RECORD EXTRACTS:

▬▬▬▬▬▬▬▬▬▬

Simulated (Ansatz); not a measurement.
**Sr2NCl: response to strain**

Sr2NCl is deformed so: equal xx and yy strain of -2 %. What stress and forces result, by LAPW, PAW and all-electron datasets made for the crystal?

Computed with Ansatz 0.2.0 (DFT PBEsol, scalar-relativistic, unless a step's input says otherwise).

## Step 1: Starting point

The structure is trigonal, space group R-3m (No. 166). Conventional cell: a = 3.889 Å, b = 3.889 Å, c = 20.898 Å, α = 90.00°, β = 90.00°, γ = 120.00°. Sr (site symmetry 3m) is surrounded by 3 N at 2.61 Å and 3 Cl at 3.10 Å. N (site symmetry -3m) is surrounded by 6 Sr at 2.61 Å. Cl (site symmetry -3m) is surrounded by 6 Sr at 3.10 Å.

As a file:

▬▬▬▬▬▬▬▬▬▬

ACTIVITY:
Of all the entries above, repeat only the lines from the line that has "## Step 1: Starting point" to the line that has "The structure is", both lines included, exactly.

WRITTEN SOLUTION:
## Step 1: Starting point

The structure is trigonal, space group R-3m (No. 166). Conventional cell: a = 3.889 Å, b = 3.889 Å, c = 20.898 Å, α = 90.00°, β = 90.00°, γ = 120.00°. Sr (site symmetry 3m) is surrounded by 3 N at 2.61 Å and 3 Cl at 3.10 Å. N (site symmetry -3m) is surrounded by 6 Sr at 2.61 Å. Cl (site symmetry -3m) is surrounded by 6 Sr at 3.10 Å.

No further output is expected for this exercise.